» Entries shown:
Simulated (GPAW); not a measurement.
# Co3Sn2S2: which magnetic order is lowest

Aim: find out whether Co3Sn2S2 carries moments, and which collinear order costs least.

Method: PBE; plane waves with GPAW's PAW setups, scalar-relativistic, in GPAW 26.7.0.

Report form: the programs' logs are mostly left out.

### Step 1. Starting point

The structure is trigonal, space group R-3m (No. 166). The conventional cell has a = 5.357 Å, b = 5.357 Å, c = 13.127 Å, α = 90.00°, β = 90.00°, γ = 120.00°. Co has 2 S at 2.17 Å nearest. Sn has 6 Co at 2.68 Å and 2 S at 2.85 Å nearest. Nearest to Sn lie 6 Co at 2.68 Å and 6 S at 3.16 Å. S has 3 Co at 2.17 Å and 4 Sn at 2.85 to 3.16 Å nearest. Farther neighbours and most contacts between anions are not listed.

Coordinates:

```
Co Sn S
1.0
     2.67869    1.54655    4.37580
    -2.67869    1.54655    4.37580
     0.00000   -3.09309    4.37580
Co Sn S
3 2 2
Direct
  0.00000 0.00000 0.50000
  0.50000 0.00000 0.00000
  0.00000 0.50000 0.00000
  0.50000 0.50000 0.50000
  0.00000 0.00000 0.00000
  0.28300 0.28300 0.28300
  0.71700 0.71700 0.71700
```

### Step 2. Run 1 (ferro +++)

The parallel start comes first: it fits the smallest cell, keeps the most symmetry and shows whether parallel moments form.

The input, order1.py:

» Required action: Everything above from the line containing "Report form: the" down to the line containing "### Step 2. Run 1 (ferro +++)" should be copied exactly, both end lines included, and nothing else.

» Written response:
Report form: the programs' logs are mostly left out.

### Step 1. Starting point

The structure is trigonal, space group R-3m (No. 166). The conventional cell has a = 5.357 Å, b = 5.357 Å, c = 13.127 Å, α = 90.00°, β = 90.00°, γ = 120.00°. Co has 2 S at 2.17 Å nearest. Sn has 6 Co at 2.68 Å and 2 S at 2.85 Å nearest. Nearest to Sn lie 6 Co at 2.68 Å and 6 S at 3.16 Å. S has 3 Co at 2.17 Å and 4 Sn at 2.85 to 3.16 Å nearest. Farther neighbours and most contacts between anions are not listed.

Coordinates:

```
Co Sn S
1.0
     2.67869    1.54655    4.37580
    -2.67869    1.54655    4.37580
     0.00000   -3.09309    4.37580
Co Sn S
3 2 2
Direct
  0.00000 0.00000 0.50000
  0.50000 0.00000 0.00000
  0.00000 0.50000 0.00000
  0.50000 0.50000 0.50000
  0.00000 0.00000 0.00000
  0.28300 0.28300 0.28300
  0.71700 0.71700 0.71700
```

### Step 2. Run 1 (ferro +++)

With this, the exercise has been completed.